#####

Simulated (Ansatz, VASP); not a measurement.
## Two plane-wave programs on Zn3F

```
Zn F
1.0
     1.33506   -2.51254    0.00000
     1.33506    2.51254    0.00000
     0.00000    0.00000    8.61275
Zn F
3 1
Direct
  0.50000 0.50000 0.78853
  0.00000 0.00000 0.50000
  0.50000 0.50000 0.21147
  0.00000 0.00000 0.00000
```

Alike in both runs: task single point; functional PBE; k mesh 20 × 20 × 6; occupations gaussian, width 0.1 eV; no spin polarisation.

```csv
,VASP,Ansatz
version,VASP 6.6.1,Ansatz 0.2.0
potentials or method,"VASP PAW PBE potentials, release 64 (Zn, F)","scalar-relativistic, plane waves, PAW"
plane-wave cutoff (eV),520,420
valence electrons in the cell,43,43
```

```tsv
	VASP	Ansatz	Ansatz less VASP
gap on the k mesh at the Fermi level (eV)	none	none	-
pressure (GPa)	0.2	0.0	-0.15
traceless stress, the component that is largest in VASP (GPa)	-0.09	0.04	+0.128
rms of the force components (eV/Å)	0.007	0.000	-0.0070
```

#####

WORK ORDER => Please quote the records above exactly, without skipping a line.

RESULT =>
Simulated (Ansatz, VASP); not a measurement.
## Two plane-wave programs on Zn3F

```
Zn F
1.0
     1.33506   -2.51254    0.00000
     1.33506    2.51254    0.00000
     0.00000    0.00000    8.61275
Zn F
3 1
Direct
  0.50000 0.50000 0.78853
  0.00000 0.00000 0.50000
  0.50000 0.50000 0.21147
  0.00000 0.00000 0.00000
```

Alike in both runs: task single point; functional PBE; k mesh 20 × 20 × 6; occupations gaussian, width 0.1 eV; no spin polarisation.

```csv
,VASP,Ansatz
version,VASP 6.6.1,Ansatz 0.2.0
potentials or method,"VASP PAW PBE potentials, release 64 (Zn, F)","scalar-relativistic, plane waves, PAW"
plane-wave cutoff (eV),520,420
valence electrons in the cell,43,43
```

```tsv
	VASP	Ansatz	Ansatz less VASP
gap on the k mesh at the Fermi level (eV)	none	none	-
pressure (GPa)	0.2	0.0	-0.15
traceless stress, the component that is largest in VASP (GPa)	-0.09	0.04	+0.128
rms of the force components (eV/Å)	0.007	0.000	-0.0070
```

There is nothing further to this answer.